▼▼▼

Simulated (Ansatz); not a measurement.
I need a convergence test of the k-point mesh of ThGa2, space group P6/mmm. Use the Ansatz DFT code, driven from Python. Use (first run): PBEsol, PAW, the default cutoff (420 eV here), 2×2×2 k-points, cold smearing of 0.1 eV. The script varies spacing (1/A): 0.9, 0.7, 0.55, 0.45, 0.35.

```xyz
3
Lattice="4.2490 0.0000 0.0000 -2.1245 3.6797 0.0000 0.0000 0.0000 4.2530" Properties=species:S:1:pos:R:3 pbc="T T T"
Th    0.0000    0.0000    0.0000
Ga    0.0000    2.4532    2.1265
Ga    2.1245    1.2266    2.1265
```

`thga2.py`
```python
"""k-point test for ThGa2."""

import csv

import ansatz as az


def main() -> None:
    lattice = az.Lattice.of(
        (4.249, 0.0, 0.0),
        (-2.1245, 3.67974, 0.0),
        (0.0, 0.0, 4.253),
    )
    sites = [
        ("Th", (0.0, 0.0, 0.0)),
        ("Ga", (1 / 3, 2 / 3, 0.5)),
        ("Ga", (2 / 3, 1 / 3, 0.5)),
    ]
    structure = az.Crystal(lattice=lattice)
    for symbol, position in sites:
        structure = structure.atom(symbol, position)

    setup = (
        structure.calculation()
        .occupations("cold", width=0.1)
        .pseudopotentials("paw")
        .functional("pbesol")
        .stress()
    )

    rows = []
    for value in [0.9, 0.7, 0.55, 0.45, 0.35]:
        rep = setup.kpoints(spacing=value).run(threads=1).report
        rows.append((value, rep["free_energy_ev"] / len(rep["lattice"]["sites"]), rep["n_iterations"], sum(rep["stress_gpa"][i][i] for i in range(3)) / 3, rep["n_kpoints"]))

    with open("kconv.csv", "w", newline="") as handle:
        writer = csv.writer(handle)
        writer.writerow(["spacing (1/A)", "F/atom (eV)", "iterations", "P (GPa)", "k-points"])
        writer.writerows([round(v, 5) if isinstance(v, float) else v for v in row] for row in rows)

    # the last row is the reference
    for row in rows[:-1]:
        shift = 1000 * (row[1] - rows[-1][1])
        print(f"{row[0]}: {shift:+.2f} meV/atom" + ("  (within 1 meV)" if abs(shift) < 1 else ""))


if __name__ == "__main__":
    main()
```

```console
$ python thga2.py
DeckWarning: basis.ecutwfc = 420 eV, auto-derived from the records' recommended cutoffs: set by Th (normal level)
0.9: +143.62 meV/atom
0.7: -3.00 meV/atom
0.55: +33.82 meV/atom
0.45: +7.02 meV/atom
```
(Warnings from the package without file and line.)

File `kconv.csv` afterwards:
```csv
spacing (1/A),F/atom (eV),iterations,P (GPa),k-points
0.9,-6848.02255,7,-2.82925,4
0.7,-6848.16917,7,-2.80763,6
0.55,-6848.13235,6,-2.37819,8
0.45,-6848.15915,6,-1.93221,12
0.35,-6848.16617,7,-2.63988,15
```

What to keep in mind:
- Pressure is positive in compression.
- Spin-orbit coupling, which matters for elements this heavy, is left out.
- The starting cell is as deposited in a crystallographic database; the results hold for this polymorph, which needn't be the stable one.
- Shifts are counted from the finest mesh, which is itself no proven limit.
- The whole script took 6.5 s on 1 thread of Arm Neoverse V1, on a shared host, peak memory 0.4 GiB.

▲▲▲

ACTIVITY ▸ Through the line that contains "I need a convergence", copy the material above exactly, beginning at its first line and including nothing more.

WORKED SOLUTION ▸
Simulated (Ansatz); not a measurement.
I need a convergence test of the k-point mesh of ThGa2, space group P6/mmm. Use the Ansatz DFT code, driven from Python. Use (first run): PBEsol, PAW, the default cutoff (420 eV here), 2×2×2 k-points, cold smearing of 0.1 eV. The script varies spacing (1/A): 0.9, 0.7, 0.55, 0.45, 0.35.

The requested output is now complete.